• WORK ITEM
Your output should be the lines of the data that follow, reproduced exactly from the first through the line bearing "A: The slope".

• DATA SECTION

◆ ◆ ◆ ◆ ◆ ◆ ◆

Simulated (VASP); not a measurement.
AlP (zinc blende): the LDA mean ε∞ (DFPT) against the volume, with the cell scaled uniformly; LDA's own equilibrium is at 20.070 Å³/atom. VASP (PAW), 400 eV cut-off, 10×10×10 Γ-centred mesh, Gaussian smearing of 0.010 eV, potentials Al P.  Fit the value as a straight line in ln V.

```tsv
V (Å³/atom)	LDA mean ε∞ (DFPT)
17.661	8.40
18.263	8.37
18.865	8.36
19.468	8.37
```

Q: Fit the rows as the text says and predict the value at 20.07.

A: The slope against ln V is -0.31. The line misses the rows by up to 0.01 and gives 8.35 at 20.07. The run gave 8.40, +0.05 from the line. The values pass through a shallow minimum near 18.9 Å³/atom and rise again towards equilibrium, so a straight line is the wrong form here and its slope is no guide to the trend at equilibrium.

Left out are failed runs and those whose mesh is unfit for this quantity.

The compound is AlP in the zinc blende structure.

◆ ◆ ◆ ◆ ◆ ◆ ◆

• RESPONSE AREA
Simulated (VASP); not a measurement.
AlP (zinc blende): the LDA mean ε∞ (DFPT) against the volume, with the cell scaled uniformly; LDA's own equilibrium is at 20.070 Å³/atom. VASP (PAW), 400 eV cut-off, 10×10×10 Γ-centred mesh, Gaussian smearing of 0.010 eV, potentials Al P.  Fit the value as a straight line in ln V.

```tsv
V (Å³/atom)	LDA mean ε∞ (DFPT)
17.661	8.40
18.263	8.37
18.865	8.36
19.468	8.37
```

Q: Fit the rows as the text says and predict the value at 20.07.

A: The slope against ln V is -0.31. The line misses the rows by up to 0.01 and gives 8.35 at 20.07. The run gave 8.40, +0.05 from the line. The values pass through a shallow minimum near 18.9 Å³/atom and rise again towards equilibrium, so a straight line is the wrong form here and its slope is no guide to the trend at equilibrium.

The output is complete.